☆ ☆ ☆ ☆ ☆
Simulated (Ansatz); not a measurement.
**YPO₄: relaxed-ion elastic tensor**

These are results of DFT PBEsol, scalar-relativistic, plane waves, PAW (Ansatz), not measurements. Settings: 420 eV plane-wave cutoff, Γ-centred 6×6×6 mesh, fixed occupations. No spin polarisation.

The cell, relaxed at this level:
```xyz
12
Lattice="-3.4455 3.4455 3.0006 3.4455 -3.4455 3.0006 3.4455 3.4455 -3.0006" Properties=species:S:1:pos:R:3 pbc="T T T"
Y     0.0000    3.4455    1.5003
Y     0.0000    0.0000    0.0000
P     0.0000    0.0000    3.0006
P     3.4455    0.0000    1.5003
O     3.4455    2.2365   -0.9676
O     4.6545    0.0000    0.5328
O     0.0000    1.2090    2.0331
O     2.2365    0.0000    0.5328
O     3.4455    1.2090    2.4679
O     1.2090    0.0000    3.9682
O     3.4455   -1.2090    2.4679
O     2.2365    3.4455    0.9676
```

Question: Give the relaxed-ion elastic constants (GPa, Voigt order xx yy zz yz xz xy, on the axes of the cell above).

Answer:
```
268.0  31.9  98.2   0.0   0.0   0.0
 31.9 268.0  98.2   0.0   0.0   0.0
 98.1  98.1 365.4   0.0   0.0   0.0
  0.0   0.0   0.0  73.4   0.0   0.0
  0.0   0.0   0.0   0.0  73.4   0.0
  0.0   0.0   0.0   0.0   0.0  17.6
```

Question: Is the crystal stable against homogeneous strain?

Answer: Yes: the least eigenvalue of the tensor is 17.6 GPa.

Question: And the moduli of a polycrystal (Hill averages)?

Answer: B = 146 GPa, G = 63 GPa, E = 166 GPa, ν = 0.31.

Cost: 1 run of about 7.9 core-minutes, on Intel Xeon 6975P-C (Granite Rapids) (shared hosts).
☆ ☆ ☆ ☆ ☆

● Activity
Write the lines again exactly, from the first line of the material above to the line that includes "Answer: B = 146", both included. Leave out all the rest.

● Task result
Simulated (Ansatz); not a measurement.
**YPO₄: relaxed-ion elastic tensor**

These are results of DFT PBEsol, scalar-relativistic, plane waves, PAW (Ansatz), not measurements. Settings: 420 eV plane-wave cutoff, Γ-centred 6×6×6 mesh, fixed occupations. No spin polarisation.

The cell, relaxed at this level:
```xyz
12
Lattice="-3.4455 3.4455 3.0006 3.4455 -3.4455 3.0006 3.4455 3.4455 -3.0006" Properties=species:S:1:pos:R:3 pbc="T T T"
Y     0.0000    3.4455    1.5003
Y     0.0000    0.0000    0.0000
P     0.0000    0.0000    3.0006
P     3.4455    0.0000    1.5003
O     3.4455    2.2365   -0.9676
O     4.6545    0.0000    0.5328
O     0.0000    1.2090    2.0331
O     2.2365    0.0000    0.5328
O     3.4455    1.2090    2.4679
O     1.2090    0.0000    3.9682
O     3.4455   -1.2090    2.4679
O     2.2365    3.4455    0.9676
```

Question: Give the relaxed-ion elastic constants (GPa, Voigt order xx yy zz yz xz xy, on the axes of the cell above).

Answer:
```
268.0  31.9  98.2   0.0   0.0   0.0
 31.9 268.0  98.2   0.0   0.0   0.0
 98.1  98.1 365.4   0.0   0.0   0.0
  0.0   0.0   0.0  73.4   0.0   0.0
  0.0   0.0   0.0   0.0  73.4   0.0
  0.0   0.0   0.0   0.0   0.0  17.6
```

Question: Is the crystal stable against homogeneous strain?

Answer: Yes: the least eigenvalue of the tensor is 17.6 GPa.

Question: And the moduli of a polycrystal (Hill averages)?

Answer: B = 146 GPa, G = 63 GPa, E = 166 GPa, ν = 0.31.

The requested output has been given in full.